* _Information supplied_:
..............................
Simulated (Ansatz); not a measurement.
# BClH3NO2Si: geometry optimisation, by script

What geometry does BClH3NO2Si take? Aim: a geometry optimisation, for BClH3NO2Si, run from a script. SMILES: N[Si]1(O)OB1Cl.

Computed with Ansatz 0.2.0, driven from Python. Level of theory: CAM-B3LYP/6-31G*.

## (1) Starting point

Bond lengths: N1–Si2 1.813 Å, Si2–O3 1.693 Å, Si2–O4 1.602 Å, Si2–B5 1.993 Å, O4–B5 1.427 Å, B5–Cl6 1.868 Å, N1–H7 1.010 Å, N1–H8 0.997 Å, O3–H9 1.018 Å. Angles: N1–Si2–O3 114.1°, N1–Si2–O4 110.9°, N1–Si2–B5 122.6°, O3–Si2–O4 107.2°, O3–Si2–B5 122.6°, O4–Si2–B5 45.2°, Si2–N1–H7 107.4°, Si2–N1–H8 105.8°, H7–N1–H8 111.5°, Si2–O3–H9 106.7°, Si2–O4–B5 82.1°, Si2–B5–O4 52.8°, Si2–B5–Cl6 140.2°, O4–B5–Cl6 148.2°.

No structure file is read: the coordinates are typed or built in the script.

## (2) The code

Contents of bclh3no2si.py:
..............................

* _Work instruction_:
Start at the first line of the entries and stop at the line that contains "## (2) The code". Repeat every line in that span exactly, and nothing beyond it.

* _Exercise answer_:
Simulated (Ansatz); not a measurement.
# BClH3NO2Si: geometry optimisation, by script

What geometry does BClH3NO2Si take? Aim: a geometry optimisation, for BClH3NO2Si, run from a script. SMILES: N[Si]1(O)OB1Cl.

Computed with Ansatz 0.2.0, driven from Python. Level of theory: CAM-B3LYP/6-31G*.

## (1) Starting point

Bond lengths: N1–Si2 1.813 Å, Si2–O3 1.693 Å, Si2–O4 1.602 Å, Si2–B5 1.993 Å, O4–B5 1.427 Å, B5–Cl6 1.868 Å, N1–H7 1.010 Å, N1–H8 0.997 Å, O3–H9 1.018 Å. Angles: N1–Si2–O3 114.1°, N1–Si2–O4 110.9°, N1–Si2–B5 122.6°, O3–Si2–O4 107.2°, O3–Si2–B5 122.6°, O4–Si2–B5 45.2°, Si2–N1–H7 107.4°, Si2–N1–H8 105.8°, H7–N1–H8 111.5°, Si2–O3–H9 106.7°, Si2–O4–B5 82.1°, Si2–B5–O4 52.8°, Si2–B5–Cl6 140.2°, O4–B5–Cl6 148.2°.

No structure file is read: the coordinates are typed or built in the script.

## (2) The code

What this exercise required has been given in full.